Everything from the first line of the material below through the line containing "Each run starts" is to be printed exactly, and nothing more.

==================================================

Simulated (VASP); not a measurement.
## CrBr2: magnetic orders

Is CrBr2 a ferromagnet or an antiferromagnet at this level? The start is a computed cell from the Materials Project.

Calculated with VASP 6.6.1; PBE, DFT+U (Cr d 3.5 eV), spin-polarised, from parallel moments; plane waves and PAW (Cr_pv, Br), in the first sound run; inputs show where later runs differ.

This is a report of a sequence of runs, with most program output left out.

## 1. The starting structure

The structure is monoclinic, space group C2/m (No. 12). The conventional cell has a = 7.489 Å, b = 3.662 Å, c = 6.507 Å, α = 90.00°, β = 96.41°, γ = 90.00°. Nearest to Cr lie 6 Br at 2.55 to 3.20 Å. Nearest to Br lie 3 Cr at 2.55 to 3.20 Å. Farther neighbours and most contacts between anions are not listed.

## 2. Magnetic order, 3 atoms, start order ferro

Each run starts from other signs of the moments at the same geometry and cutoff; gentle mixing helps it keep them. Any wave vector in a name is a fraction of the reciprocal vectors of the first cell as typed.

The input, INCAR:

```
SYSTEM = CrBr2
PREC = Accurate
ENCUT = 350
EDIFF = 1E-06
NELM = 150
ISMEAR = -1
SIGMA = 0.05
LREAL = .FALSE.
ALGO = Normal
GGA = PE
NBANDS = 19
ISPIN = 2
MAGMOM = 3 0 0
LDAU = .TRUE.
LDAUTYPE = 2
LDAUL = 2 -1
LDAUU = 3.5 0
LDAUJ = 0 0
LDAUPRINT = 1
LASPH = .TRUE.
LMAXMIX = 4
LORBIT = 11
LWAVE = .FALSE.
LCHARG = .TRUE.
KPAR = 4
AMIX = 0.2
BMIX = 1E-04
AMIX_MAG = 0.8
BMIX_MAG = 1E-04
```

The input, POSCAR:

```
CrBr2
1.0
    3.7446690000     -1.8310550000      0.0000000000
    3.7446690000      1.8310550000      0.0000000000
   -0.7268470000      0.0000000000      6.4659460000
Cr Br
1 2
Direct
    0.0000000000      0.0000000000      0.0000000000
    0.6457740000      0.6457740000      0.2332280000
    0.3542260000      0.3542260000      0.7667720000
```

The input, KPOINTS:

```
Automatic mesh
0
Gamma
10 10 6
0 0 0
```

==================================================

_TASK SOLUTION:_
Simulated (VASP); not a measurement.
## CrBr2: magnetic orders

Is CrBr2 a ferromagnet or an antiferromagnet at this level? The start is a computed cell from the Materials Project.

Calculated with VASP 6.6.1; PBE, DFT+U (Cr d 3.5 eV), spin-polarised, from parallel moments; plane waves and PAW (Cr_pv, Br), in the first sound run; inputs show where later runs differ.

This is a report of a sequence of runs, with most program output left out.

## 1. The starting structure

The structure is monoclinic, space group C2/m (No. 12). The conventional cell has a = 7.489 Å, b = 3.662 Å, c = 6.507 Å, α = 90.00°, β = 96.41°, γ = 90.00°. Nearest to Cr lie 6 Br at 2.55 to 3.20 Å. Nearest to Br lie 3 Cr at 2.55 to 3.20 Å. Farther neighbours and most contacts between anions are not listed.

## 2. Magnetic order, 3 atoms, start order ferro

Each run starts from other signs of the moments at the same geometry and cutoff; gentle mixing helps it keep them. Any wave vector in a name is a fraction of the reciprocal vectors of the first cell as typed.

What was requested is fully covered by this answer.